* Assignment
Your task is to return the data below, word for word.

* Data section
====

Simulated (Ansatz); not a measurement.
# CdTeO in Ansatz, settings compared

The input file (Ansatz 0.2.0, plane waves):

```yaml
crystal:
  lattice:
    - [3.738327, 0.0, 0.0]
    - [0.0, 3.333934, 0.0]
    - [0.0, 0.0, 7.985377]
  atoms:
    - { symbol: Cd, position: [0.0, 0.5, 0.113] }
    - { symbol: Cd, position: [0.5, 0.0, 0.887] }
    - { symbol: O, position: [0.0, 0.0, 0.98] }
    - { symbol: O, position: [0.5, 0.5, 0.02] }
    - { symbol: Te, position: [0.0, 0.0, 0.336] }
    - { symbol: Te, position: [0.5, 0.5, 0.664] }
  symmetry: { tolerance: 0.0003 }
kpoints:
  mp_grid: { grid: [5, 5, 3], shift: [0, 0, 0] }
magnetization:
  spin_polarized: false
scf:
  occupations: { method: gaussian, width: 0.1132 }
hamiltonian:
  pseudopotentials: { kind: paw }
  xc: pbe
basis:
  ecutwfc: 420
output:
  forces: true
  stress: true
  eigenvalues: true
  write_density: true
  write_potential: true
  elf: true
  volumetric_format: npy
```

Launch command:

====

* Response area
Simulated (Ansatz); not a measurement.
# CdTeO in Ansatz, settings compared

The input file (Ansatz 0.2.0, plane waves):

```yaml
crystal:
  lattice:
    - [3.738327, 0.0, 0.0]
    - [0.0, 3.333934, 0.0]
    - [0.0, 0.0, 7.985377]
  atoms:
    - { symbol: Cd, position: [0.0, 0.5, 0.113] }
    - { symbol: Cd, position: [0.5, 0.0, 0.887] }
    - { symbol: O, position: [0.0, 0.0, 0.98] }
    - { symbol: O, position: [0.5, 0.5, 0.02] }
    - { symbol: Te, position: [0.0, 0.0, 0.336] }
    - { symbol: Te, position: [0.5, 0.5, 0.664] }
  symmetry: { tolerance: 0.0003 }
kpoints:
  mp_grid: { grid: [5, 5, 3], shift: [0, 0, 0] }
magnetization:
  spin_polarized: false
scf:
  occupations: { method: gaussian, width: 0.1132 }
hamiltonian:
  pseudopotentials: { kind: paw }
  xc: pbe
basis:
  ecutwfc: 420
output:
  forces: true
  stress: true
  eigenvalues: true
  write_density: true
  write_potential: true
  elf: true
  volumetric_format: npy
```

Launch command:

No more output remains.